[Start of section]

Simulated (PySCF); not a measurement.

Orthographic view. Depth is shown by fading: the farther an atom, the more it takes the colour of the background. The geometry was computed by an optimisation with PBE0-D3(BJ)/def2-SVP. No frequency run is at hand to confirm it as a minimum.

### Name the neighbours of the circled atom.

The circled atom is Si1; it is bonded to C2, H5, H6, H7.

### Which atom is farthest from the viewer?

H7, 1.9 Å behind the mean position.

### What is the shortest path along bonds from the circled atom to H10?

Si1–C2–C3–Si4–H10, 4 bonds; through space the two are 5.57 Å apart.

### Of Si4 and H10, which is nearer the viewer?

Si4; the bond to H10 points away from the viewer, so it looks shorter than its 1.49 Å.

[End of section]

◆ WORK TASK: Repeat word for word the lines above that run from the line containing "Si1–C2–C3–Si4–H10, 4 bonds;" through the line containing "### Of Si4 and", both ends included, and nothing else.

◆ EXERCISE RESPONSE:
Si1–C2–C3–Si4–H10, 4 bonds; through space the two are 5.57 Å apart.

### Of Si4 and H10, which is nearer the viewer?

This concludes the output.